- - - - -

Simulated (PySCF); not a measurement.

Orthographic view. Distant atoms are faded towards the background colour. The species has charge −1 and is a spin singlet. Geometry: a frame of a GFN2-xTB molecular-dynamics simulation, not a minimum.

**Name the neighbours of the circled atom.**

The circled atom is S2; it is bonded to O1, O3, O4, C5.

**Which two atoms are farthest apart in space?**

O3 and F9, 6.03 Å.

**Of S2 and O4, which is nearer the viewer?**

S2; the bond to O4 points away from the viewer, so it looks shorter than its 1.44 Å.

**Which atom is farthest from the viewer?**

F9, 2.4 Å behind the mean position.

- - - - -

• Work task: Copy all of the data above, character for character.

• Worked solution:
Simulated (PySCF); not a measurement.

Orthographic view. Distant atoms are faded towards the background colour. The species has charge −1 and is a spin singlet. Geometry: a frame of a GFN2-xTB molecular-dynamics simulation, not a minimum.

**Name the neighbours of the circled atom.**

The circled atom is S2; it is bonded to O1, O3, O4, C5.

**Which two atoms are farthest apart in space?**

O3 and F9, 6.03 Å.

**Of S2 and O4, which is nearer the viewer?**

S2; the bond to O4 points away from the viewer, so it looks shorter than its 1.44 Å.

**Which atom is farthest from the viewer?**

F9, 2.4 Å behind the mean position.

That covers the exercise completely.